☆ ☆ ☆ ☆ ☆ ☆ ☆

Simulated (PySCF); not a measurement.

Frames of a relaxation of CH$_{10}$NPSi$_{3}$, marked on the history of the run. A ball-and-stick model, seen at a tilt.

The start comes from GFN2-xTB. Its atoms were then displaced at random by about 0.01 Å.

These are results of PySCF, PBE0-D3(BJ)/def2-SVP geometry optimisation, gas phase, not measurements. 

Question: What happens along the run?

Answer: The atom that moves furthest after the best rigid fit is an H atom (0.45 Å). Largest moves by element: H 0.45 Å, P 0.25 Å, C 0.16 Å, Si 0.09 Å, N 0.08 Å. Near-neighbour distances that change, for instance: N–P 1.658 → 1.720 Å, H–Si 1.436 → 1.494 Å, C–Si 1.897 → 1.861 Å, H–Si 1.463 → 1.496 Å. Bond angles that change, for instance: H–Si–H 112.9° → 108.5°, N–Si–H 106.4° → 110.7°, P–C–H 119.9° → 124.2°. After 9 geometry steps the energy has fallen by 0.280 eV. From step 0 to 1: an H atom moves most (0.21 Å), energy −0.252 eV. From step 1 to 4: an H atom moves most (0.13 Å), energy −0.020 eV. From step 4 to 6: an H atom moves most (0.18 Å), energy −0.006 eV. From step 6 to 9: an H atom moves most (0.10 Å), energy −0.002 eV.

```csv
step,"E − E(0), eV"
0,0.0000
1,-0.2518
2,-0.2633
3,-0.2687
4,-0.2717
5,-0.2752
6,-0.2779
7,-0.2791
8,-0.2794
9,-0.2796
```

☆ ☆ ☆ ☆ ☆ ☆ ☆

_WORK REQUEST_.
Of the entries listed above, reproduce only the lines starting at the line containing "Frames of a" and ending at the line containing "Question: What happens along the run?". Include both, exactly as they stand.

_RESULT_.
Frames of a relaxation of CH$_{10}$NPSi$_{3}$, marked on the history of the run. A ball-and-stick model, seen at a tilt.

The start comes from GFN2-xTB. Its atoms were then displaced at random by about 0.01 Å.

These are results of PySCF, PBE0-D3(BJ)/def2-SVP geometry optimisation, gas phase, not measurements. 

Question: What happens along the run?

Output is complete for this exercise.